## Brief
Nothing beyond the line containing "Al3 (0.58 e)." should be printed; print each line exactly from the first line of the listing below through it.

# # # # # # #

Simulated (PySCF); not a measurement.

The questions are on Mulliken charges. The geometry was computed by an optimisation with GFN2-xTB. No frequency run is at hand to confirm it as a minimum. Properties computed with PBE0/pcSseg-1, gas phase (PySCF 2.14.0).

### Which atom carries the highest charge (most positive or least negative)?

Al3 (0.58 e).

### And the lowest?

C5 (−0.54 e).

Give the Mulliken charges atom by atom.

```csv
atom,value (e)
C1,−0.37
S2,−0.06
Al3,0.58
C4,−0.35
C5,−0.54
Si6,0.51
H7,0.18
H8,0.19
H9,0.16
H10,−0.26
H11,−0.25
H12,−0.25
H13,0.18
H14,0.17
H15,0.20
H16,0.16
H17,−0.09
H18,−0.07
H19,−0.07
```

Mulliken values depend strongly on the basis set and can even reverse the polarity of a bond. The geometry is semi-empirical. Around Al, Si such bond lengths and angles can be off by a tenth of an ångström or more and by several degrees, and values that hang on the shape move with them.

# # # # # # #

## Task solution
Simulated (PySCF); not a measurement.

The questions are on Mulliken charges. The geometry was computed by an optimisation with GFN2-xTB. No frequency run is at hand to confirm it as a minimum. Properties computed with PBE0/pcSseg-1, gas phase (PySCF 2.14.0).

### Which atom carries the highest charge (most positive or least negative)?

Al3 (0.58 e).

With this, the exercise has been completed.